Given information
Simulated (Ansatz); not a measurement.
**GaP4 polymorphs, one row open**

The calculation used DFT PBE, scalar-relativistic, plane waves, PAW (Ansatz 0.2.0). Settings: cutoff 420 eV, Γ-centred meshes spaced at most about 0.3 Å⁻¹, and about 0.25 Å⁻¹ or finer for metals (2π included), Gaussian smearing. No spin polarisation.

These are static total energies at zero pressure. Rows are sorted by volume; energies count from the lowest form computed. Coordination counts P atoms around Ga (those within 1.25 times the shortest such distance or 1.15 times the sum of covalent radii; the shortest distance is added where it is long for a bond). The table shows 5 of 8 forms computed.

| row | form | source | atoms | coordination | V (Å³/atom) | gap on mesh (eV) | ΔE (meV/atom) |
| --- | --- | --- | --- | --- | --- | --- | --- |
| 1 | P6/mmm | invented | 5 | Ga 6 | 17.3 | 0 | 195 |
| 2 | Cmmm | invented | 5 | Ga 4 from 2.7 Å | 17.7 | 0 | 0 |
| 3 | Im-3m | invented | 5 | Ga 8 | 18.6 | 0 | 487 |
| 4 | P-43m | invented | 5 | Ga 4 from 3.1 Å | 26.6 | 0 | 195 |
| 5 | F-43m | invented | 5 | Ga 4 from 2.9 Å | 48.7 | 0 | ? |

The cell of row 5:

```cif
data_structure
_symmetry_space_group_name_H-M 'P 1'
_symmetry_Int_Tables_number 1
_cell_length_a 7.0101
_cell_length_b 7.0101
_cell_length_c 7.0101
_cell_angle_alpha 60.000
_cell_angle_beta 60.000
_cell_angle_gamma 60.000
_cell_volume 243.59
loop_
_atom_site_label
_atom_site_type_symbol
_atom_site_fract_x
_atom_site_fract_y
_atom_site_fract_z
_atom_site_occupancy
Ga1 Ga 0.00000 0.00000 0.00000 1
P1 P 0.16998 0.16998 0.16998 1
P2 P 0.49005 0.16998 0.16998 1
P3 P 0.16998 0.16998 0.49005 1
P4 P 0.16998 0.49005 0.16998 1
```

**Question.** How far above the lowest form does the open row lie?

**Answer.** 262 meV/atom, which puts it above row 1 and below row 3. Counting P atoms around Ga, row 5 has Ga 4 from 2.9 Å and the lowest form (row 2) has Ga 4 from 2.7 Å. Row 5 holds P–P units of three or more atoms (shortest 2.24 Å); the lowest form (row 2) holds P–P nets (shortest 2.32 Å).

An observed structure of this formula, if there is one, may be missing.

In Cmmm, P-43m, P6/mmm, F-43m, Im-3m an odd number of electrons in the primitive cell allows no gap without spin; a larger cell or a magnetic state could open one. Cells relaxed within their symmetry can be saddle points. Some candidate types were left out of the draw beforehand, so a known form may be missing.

Work request
Which lines run from the first of the listing to the line containing "one row open**"? Reproduce those exactly, both ends included.

Task response
Simulated (Ansatz); not a measurement.
**GaP4 polymorphs, one row open**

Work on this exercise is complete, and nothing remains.